ACTION ITEM: The records below are to be retyped in full. Keep every word.

DATA RECORDS:
* * * * *
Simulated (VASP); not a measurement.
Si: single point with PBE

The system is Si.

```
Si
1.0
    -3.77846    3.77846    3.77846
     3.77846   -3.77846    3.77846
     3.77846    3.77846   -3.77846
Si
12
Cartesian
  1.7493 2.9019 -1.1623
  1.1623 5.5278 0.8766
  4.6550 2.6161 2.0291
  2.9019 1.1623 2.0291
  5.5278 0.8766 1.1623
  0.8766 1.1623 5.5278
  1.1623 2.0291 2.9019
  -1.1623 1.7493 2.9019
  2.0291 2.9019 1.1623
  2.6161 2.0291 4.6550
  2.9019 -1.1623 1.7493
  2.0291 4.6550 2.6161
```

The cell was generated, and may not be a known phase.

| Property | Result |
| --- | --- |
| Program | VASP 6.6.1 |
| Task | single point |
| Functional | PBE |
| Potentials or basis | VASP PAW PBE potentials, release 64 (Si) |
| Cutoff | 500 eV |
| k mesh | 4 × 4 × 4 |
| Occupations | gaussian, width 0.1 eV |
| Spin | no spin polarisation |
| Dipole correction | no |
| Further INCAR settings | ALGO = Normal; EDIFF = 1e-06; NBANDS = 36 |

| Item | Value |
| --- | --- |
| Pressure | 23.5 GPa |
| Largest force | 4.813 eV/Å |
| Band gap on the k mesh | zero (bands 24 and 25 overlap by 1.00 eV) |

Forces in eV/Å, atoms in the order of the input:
* * * * *

EXERCISE SOLUTION:
Simulated (VASP); not a measurement.
Si: single point with PBE

The system is Si.

```
Si
1.0
    -3.77846    3.77846    3.77846
     3.77846   -3.77846    3.77846
     3.77846    3.77846   -3.77846
Si
12
Cartesian
  1.7493 2.9019 -1.1623
  1.1623 5.5278 0.8766
  4.6550 2.6161 2.0291
  2.9019 1.1623 2.0291
  5.5278 0.8766 1.1623
  0.8766 1.1623 5.5278
  1.1623 2.0291 2.9019
  -1.1623 1.7493 2.9019
  2.0291 2.9019 1.1623
  2.6161 2.0291 4.6550
  2.9019 -1.1623 1.7493
  2.0291 4.6550 2.6161
```

The cell was generated, and may not be a known phase.

| Property | Result |
| --- | --- |
| Program | VASP 6.6.1 |
| Task | single point |
| Functional | PBE |
| Potentials or basis | VASP PAW PBE potentials, release 64 (Si) |
| Cutoff | 500 eV |
| k mesh | 4 × 4 × 4 |
| Occupations | gaussian, width 0.1 eV |
| Spin | no spin polarisation |
| Dipole correction | no |
| Further INCAR settings | ALGO = Normal; EDIFF = 1e-06; NBANDS = 36 |

| Item | Value |
| --- | --- |
| Pressure | 23.5 GPa |
| Largest force | 4.813 eV/Å |
| Band gap on the k mesh | zero (bands 24 and 25 overlap by 1.00 eV) |

Forces in eV/Å, atoms in the order of the input:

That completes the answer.